Activity: Would you please transcribe the entire listing exactly?

##########
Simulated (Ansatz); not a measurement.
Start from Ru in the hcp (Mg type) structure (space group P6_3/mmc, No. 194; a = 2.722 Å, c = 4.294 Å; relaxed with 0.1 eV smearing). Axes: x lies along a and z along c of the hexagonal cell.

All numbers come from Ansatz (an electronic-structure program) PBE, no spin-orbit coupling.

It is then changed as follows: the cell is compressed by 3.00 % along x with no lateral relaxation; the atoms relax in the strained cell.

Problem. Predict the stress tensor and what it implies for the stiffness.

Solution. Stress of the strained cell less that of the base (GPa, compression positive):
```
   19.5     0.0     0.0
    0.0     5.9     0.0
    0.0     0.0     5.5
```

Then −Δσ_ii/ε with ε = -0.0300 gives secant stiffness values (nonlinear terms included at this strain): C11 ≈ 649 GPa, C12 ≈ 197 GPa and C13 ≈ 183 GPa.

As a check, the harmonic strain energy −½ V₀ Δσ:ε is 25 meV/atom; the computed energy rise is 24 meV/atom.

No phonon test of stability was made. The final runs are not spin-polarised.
##########

Written answer:
Simulated (Ansatz); not a measurement.
Start from Ru in the hcp (Mg type) structure (space group P6_3/mmc, No. 194; a = 2.722 Å, c = 4.294 Å; relaxed with 0.1 eV smearing). Axes: x lies along a and z along c of the hexagonal cell.

All numbers come from Ansatz (an electronic-structure program) PBE, no spin-orbit coupling.

It is then changed as follows: the cell is compressed by 3.00 % along x with no lateral relaxation; the atoms relax in the strained cell.

Problem. Predict the stress tensor and what it implies for the stiffness.

Solution. Stress of the strained cell less that of the base (GPa, compression positive):
```
   19.5     0.0     0.0
    0.0     5.9     0.0
    0.0     0.0     5.5
```

Then −Δσ_ii/ε with ε = -0.0300 gives secant stiffness values (nonlinear terms included at this strain): C11 ≈ 649 GPa, C12 ≈ 197 GPa and C13 ≈ 183 GPa.

As a check, the harmonic strain energy −½ V₀ Δσ:ε is 25 meV/atom; the computed energy rise is 24 meV/atom.

No phonon test of stability was made. The final runs are not spin-polarised.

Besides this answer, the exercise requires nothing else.